** Extracted records follows **

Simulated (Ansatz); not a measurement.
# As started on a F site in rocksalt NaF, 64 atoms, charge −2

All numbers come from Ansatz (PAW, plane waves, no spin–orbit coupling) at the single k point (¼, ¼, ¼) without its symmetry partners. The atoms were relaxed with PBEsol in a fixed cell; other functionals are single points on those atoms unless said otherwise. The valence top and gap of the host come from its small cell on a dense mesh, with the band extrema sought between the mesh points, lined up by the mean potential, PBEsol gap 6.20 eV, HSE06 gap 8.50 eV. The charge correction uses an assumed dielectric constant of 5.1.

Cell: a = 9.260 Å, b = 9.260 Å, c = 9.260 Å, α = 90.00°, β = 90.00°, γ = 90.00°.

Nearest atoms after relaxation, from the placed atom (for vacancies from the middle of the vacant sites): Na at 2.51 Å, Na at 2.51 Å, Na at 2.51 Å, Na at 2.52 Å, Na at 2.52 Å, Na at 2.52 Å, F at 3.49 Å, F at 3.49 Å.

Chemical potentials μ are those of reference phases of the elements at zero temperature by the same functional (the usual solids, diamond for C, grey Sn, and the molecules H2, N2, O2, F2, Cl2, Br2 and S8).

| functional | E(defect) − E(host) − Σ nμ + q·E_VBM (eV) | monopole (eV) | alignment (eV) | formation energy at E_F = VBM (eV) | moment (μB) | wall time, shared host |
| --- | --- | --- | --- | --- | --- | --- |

** End of Extracted records **

> [Work order] Copy out each line of the data exactly.

> [Task response]
Simulated (Ansatz); not a measurement.
# As started on a F site in rocksalt NaF, 64 atoms, charge −2

All numbers come from Ansatz (PAW, plane waves, no spin–orbit coupling) at the single k point (¼, ¼, ¼) without its symmetry partners. The atoms were relaxed with PBEsol in a fixed cell; other functionals are single points on those atoms unless said otherwise. The valence top and gap of the host come from its small cell on a dense mesh, with the band extrema sought between the mesh points, lined up by the mean potential, PBEsol gap 6.20 eV, HSE06 gap 8.50 eV. The charge correction uses an assumed dielectric constant of 5.1.

Cell: a = 9.260 Å, b = 9.260 Å, c = 9.260 Å, α = 90.00°, β = 90.00°, γ = 90.00°.

Nearest atoms after relaxation, from the placed atom (for vacancies from the middle of the vacant sites): Na at 2.51 Å, Na at 2.51 Å, Na at 2.51 Å, Na at 2.52 Å, Na at 2.52 Å, Na at 2.52 Å, F at 3.49 Å, F at 3.49 Å.

Chemical potentials μ are those of reference phases of the elements at zero temperature by the same functional (the usual solids, diamond for C, grey Sn, and the molecules H2, N2, O2, F2, Cl2, Br2 and S8).

| functional | E(defect) − E(host) − Σ nμ + q·E_VBM (eV) | monopole (eV) | alignment (eV) | formation energy at E_F = VBM (eV) | moment (μB) | wall time, shared host |
| --- | --- | --- | --- | --- | --- | --- |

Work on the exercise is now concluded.